» Work task: Give back an exact copy of the lines below, from the first through the line with "Si1 in front?"; please stop there.

━━━━━━
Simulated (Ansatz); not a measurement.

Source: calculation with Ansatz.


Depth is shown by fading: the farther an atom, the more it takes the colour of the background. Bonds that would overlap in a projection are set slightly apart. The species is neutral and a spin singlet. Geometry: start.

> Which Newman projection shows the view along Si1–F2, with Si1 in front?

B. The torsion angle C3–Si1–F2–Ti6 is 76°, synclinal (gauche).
━━━━━━

» Reply:
Simulated (Ansatz); not a measurement.

Source: calculation with Ansatz.


Depth is shown by fading: the farther an atom, the more it takes the colour of the background. Bonds that would overlap in a projection are set slightly apart. The species is neutral and a spin singlet. Geometry: start.

> Which Newman projection shows the view along Si1–F2, with Si1 in front?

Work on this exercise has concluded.